→ Supplied information
________
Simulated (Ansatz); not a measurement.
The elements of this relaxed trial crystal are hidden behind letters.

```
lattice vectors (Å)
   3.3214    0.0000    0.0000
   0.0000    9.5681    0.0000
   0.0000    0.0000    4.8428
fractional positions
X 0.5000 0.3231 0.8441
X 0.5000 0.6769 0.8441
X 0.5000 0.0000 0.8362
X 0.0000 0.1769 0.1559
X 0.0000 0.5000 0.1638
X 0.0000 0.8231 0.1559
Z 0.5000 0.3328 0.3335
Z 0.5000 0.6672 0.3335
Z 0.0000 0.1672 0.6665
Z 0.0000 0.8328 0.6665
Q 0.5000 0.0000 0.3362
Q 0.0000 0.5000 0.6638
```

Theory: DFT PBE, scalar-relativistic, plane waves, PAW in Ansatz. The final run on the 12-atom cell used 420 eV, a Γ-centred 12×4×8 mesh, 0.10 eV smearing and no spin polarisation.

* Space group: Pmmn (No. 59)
________

→ Task item
What is needed is every line from the beginning of the data up to and including the line with "Theory: DFT PBE, scalar-relativistic, plane", given again word for word.

→ Task answer
Simulated (Ansatz); not a measurement.
The elements of this relaxed trial crystal are hidden behind letters.

```
lattice vectors (Å)
   3.3214    0.0000    0.0000
   0.0000    9.5681    0.0000
   0.0000    0.0000    4.8428
fractional positions
X 0.5000 0.3231 0.8441
X 0.5000 0.6769 0.8441
X 0.5000 0.0000 0.8362
X 0.0000 0.1769 0.1559
X 0.0000 0.5000 0.1638
X 0.0000 0.8231 0.1559
Z 0.5000 0.3328 0.3335
Z 0.5000 0.6672 0.3335
Z 0.0000 0.1672 0.6665
Z 0.0000 0.8328 0.6665
Q 0.5000 0.0000 0.3362
Q 0.0000 0.5000 0.6638
```

Theory: DFT PBE, scalar-relativistic, plane waves, PAW in Ansatz. The final run on the 12-atom cell used 420 eV, a Γ-centred 12×4×8 mesh, 0.10 eV smearing and no spin polarisation.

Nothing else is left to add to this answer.